AVAILABLE DATA.
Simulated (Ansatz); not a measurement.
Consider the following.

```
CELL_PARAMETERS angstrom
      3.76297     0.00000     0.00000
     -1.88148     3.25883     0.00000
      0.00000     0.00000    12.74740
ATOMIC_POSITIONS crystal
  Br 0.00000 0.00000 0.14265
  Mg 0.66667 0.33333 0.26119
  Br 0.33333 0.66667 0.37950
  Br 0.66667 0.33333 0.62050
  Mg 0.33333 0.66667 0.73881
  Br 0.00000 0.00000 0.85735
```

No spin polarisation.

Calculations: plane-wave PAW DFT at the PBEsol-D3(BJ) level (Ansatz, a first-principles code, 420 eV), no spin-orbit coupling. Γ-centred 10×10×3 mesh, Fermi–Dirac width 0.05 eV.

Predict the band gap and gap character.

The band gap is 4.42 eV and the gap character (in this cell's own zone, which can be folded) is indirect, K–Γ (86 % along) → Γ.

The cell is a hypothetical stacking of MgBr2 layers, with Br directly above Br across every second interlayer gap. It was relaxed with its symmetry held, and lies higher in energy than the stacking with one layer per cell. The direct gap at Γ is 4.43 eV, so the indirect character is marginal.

BRIEF. Please reproduce exactly the lines above, beginning with the first and ending with the line that contains "The band gap is", and include nothing outside that range.

EXERCISE RESPONSE.
Simulated (Ansatz); not a measurement.
Consider the following.

```
CELL_PARAMETERS angstrom
      3.76297     0.00000     0.00000
     -1.88148     3.25883     0.00000
      0.00000     0.00000    12.74740
ATOMIC_POSITIONS crystal
  Br 0.00000 0.00000 0.14265
  Mg 0.66667 0.33333 0.26119
  Br 0.33333 0.66667 0.37950
  Br 0.66667 0.33333 0.62050
  Mg 0.33333 0.66667 0.73881
  Br 0.00000 0.00000 0.85735
```

No spin polarisation.

Calculations: plane-wave PAW DFT at the PBEsol-D3(BJ) level (Ansatz, a first-principles code, 420 eV), no spin-orbit coupling. Γ-centred 10×10×3 mesh, Fermi–Dirac width 0.05 eV.

Predict the band gap and gap character.

The band gap is 4.42 eV and the gap character (in this cell's own zone, which can be folded) is indirect, K–Γ (86 % along) → Γ.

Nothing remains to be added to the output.